## Assignment
Take the lines below beginning at the line that has "Question: Predict the band gap." and stopping after the line that has "Answer: at Γ.", and print them exactly as they are, with no other lines.

## Data under study
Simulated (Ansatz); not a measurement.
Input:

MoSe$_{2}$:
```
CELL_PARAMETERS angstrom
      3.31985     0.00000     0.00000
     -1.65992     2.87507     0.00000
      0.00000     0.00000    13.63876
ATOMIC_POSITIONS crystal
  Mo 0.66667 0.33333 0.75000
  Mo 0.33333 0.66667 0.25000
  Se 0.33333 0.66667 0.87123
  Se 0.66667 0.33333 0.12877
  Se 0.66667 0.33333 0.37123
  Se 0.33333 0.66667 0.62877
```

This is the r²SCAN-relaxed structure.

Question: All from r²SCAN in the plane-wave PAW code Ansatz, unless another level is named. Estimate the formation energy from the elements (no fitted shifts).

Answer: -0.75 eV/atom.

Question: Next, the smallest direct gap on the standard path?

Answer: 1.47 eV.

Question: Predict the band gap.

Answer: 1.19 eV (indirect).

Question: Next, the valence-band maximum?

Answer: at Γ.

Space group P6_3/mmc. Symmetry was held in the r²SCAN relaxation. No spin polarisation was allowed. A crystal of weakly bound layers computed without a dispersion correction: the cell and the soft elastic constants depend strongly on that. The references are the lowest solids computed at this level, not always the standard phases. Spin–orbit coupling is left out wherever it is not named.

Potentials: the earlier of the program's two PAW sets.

## Exercise answer
Question: Predict the band gap.

Answer: 1.19 eV (indirect).

Question: Next, the valence-band maximum?

Answer: at Γ.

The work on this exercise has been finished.